WORK TASK:
Below are some entries; write out each one of them exactly.

═══ SUPPLIED ENTRIES
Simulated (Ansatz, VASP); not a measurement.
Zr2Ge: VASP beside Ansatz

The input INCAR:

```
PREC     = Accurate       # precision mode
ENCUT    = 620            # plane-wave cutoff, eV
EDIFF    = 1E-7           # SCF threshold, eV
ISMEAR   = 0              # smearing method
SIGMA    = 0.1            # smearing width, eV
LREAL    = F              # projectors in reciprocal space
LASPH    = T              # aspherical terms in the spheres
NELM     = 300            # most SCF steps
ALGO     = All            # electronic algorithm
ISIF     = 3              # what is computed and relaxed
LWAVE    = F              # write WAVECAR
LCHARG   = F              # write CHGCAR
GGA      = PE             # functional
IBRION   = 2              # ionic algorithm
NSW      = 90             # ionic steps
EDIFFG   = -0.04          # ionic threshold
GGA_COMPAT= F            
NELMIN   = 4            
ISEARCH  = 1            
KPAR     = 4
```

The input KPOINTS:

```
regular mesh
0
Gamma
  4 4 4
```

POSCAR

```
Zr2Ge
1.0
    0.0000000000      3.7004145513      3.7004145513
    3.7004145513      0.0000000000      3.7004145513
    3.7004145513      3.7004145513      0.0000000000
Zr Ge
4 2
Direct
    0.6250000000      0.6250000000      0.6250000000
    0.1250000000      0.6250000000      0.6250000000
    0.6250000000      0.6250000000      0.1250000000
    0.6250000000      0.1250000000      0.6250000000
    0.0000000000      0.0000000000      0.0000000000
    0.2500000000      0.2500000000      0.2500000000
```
══════

YOUR SOLUTION:
Simulated (Ansatz, VASP); not a measurement.
Zr2Ge: VASP beside Ansatz

The input INCAR:

```
PREC     = Accurate       # precision mode
ENCUT    = 620            # plane-wave cutoff, eV
EDIFF    = 1E-7           # SCF threshold, eV
ISMEAR   = 0              # smearing method
SIGMA    = 0.1            # smearing width, eV
LREAL    = F              # projectors in reciprocal space
LASPH    = T              # aspherical terms in the spheres
NELM     = 300            # most SCF steps
ALGO     = All            # electronic algorithm
ISIF     = 3              # what is computed and relaxed
LWAVE    = F              # write WAVECAR
LCHARG   = F              # write CHGCAR
GGA      = PE             # functional
IBRION   = 2              # ionic algorithm
NSW      = 90             # ionic steps
EDIFFG   = -0.04          # ionic threshold
GGA_COMPAT= F            
NELMIN   = 4            
ISEARCH  = 1            
KPAR     = 4
```

The input KPOINTS:

```
regular mesh
0
Gamma
  4 4 4
```

POSCAR

```
Zr2Ge
1.0
    0.0000000000      3.7004145513      3.7004145513
    3.7004145513      0.0000000000      3.7004145513
    3.7004145513      3.7004145513      0.0000000000
Zr Ge
4 2
Direct
    0.6250000000      0.6250000000      0.6250000000
    0.1250000000      0.6250000000      0.6250000000
    0.6250000000      0.6250000000      0.1250000000
    0.6250000000      0.1250000000      0.6250000000
    0.0000000000      0.0000000000      0.0000000000
    0.2500000000      0.2500000000      0.2500000000
```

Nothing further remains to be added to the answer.